== WORK TASK ==
Copy each entry as it stands, leaving nothing out.

══ DATA FOR ANALYSIS
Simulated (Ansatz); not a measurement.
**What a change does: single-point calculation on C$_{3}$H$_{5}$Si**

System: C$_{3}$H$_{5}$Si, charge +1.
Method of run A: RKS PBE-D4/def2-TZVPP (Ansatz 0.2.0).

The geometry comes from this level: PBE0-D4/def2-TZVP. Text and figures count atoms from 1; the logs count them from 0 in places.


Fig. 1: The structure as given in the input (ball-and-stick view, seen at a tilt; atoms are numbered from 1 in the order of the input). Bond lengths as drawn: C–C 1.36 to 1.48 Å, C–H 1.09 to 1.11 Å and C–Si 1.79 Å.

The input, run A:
════

== TASK RESULT ==
Simulated (Ansatz); not a measurement.
**What a change does: single-point calculation on C$_{3}$H$_{5}$Si**

System: C$_{3}$H$_{5}$Si, charge +1.
Method of run A: RKS PBE-D4/def2-TZVPP (Ansatz 0.2.0).

The geometry comes from this level: PBE0-D4/def2-TZVP. Text and figures count atoms from 1; the logs count them from 0 in places.


Fig. 1: The structure as given in the input (ball-and-stick view, seen at a tilt; atoms are numbered from 1 in the order of the input). Bond lengths as drawn: C–C 1.36 to 1.48 Å, C–H 1.09 to 1.11 Å and C–Si 1.79 Å.

The input, run A:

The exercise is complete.